▶ [Action item] Once you have located the line containing "1 | 13.69 |" in the material below, return it exactly along with each line after it through the line containing "-2.62 | 1.77 |".

▶ [Extracted information]
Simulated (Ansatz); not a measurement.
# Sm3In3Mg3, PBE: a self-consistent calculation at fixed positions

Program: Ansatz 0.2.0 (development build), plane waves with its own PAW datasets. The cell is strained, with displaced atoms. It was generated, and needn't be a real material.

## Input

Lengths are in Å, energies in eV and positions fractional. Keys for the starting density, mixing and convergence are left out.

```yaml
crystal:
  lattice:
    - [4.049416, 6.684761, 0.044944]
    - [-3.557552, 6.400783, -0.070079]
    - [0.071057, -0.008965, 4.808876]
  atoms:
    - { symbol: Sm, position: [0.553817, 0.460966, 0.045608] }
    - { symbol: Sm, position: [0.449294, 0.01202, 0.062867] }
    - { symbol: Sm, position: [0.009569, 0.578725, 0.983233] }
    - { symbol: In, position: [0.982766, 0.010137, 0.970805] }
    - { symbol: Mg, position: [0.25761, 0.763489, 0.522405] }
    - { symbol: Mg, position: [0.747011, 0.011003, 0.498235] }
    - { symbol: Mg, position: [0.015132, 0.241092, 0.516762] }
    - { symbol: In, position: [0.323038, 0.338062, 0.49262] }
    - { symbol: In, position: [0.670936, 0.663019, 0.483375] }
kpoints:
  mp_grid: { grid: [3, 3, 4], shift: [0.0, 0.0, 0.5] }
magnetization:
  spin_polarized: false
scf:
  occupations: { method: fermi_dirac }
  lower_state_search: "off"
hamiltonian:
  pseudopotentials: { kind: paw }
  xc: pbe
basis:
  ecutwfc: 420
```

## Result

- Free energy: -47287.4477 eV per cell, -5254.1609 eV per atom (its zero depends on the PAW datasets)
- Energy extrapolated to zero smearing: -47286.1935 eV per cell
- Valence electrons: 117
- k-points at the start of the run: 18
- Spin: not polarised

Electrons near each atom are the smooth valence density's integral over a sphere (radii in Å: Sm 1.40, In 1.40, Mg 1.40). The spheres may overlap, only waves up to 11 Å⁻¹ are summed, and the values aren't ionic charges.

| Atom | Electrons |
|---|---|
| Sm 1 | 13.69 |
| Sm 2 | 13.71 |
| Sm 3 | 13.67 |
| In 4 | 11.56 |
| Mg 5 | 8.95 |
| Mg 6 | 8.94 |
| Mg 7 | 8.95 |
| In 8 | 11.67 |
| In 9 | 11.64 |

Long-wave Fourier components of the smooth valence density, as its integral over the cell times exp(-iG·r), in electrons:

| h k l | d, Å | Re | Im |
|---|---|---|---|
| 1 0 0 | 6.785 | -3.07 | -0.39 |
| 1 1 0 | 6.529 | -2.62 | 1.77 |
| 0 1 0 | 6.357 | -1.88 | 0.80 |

▶ [Exercise answer]
| Sm 1 | 13.69 |
| Sm 2 | 13.71 |
| Sm 3 | 13.67 |
| In 4 | 11.56 |
| Mg 5 | 8.95 |
| Mg 6 | 8.94 |
| Mg 7 | 8.95 |
| In 8 | 11.67 |
| In 9 | 11.64 |

Long-wave Fourier components of the smooth valence density, as its integral over the cell times exp(-iG·r), in electrons:

| h k l | d, Å | Re | Im |
|---|---|---|---|
| 1 0 0 | 6.785 | -3.07 | -0.39 |
| 1 1 0 | 6.529 | -2.62 | 1.77 |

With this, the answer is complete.